((

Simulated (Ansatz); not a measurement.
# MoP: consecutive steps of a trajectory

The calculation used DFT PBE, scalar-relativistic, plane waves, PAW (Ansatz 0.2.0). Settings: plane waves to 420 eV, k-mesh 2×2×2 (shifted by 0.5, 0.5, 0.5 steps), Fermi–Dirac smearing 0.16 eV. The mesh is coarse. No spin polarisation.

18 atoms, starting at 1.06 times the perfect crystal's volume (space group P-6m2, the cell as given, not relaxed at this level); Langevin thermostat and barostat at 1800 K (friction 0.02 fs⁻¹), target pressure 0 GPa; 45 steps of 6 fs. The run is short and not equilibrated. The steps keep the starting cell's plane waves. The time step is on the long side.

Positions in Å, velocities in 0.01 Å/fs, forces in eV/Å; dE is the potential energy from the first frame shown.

))

Reproduce the entries exactly, dropping nothing.

TASK OUTPUT
Simulated (Ansatz); not a measurement.
# MoP: consecutive steps of a trajectory

The calculation used DFT PBE, scalar-relativistic, plane waves, PAW (Ansatz 0.2.0). Settings: plane waves to 420 eV, k-mesh 2×2×2 (shifted by 0.5, 0.5, 0.5 steps), Fermi–Dirac smearing 0.16 eV. The mesh is coarse. No spin polarisation.

18 atoms, starting at 1.06 times the perfect crystal's volume (space group P-6m2, the cell as given, not relaxed at this level); Langevin thermostat and barostat at 1800 K (friction 0.02 fs⁻¹), target pressure 0 GPa; 45 steps of 6 fs. The run is short and not equilibrated. The steps keep the starting cell's plane waves. The time step is on the long side.

Positions in Å, velocities in 0.01 Å/fs, forces in eV/Å; dE is the potential energy from the first frame shown.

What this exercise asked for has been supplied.